┌────────
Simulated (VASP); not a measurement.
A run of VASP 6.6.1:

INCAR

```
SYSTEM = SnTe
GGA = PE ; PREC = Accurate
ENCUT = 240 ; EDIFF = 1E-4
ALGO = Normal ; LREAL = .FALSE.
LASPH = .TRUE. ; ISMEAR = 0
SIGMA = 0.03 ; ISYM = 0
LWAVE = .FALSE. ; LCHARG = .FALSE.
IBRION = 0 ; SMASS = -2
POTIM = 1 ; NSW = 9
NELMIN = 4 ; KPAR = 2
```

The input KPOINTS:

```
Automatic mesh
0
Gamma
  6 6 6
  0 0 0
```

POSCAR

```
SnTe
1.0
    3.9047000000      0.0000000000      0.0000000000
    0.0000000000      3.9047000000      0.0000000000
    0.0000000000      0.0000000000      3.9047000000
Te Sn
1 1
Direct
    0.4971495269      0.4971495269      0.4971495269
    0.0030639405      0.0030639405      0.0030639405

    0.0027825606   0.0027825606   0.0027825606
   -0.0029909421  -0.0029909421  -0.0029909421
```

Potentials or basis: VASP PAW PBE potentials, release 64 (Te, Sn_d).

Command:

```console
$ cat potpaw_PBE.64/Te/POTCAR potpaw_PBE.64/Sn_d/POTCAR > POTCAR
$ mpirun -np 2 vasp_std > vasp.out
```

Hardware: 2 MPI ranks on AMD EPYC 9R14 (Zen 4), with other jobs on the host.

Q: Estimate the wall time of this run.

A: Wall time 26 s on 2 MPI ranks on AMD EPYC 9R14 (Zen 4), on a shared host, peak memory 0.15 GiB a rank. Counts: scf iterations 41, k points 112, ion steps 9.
└────────

Return the opening line of the data and every line after it through the line containing "Q: Estimate the wall time of this run.", please, exactly as written and with nothing added.

Response:
Simulated (VASP); not a measurement.
A run of VASP 6.6.1:

INCAR

```
SYSTEM = SnTe
GGA = PE ; PREC = Accurate
ENCUT = 240 ; EDIFF = 1E-4
ALGO = Normal ; LREAL = .FALSE.
LASPH = .TRUE. ; ISMEAR = 0
SIGMA = 0.03 ; ISYM = 0
LWAVE = .FALSE. ; LCHARG = .FALSE.
IBRION = 0 ; SMASS = -2
POTIM = 1 ; NSW = 9
NELMIN = 4 ; KPAR = 2
```

The input KPOINTS:

```
Automatic mesh
0
Gamma
  6 6 6
  0 0 0
```

POSCAR

```
SnTe
1.0
    3.9047000000      0.0000000000      0.0000000000
    0.0000000000      3.9047000000      0.0000000000
    0.0000000000      0.0000000000      3.9047000000
Te Sn
1 1
Direct
    0.4971495269      0.4971495269      0.4971495269
    0.0030639405      0.0030639405      0.0030639405

    0.0027825606   0.0027825606   0.0027825606
   -0.0029909421  -0.0029909421  -0.0029909421
```

Potentials or basis: VASP PAW PBE potentials, release 64 (Te, Sn_d).

Command:

```console
$ cat potpaw_PBE.64/Te/POTCAR potpaw_PBE.64/Sn_d/POTCAR > POTCAR
$ mpirun -np 2 vasp_std > vasp.out
```

Hardware: 2 MPI ranks on AMD EPYC 9R14 (Zen 4), with other jobs on the host.

Q: Estimate the wall time of this run.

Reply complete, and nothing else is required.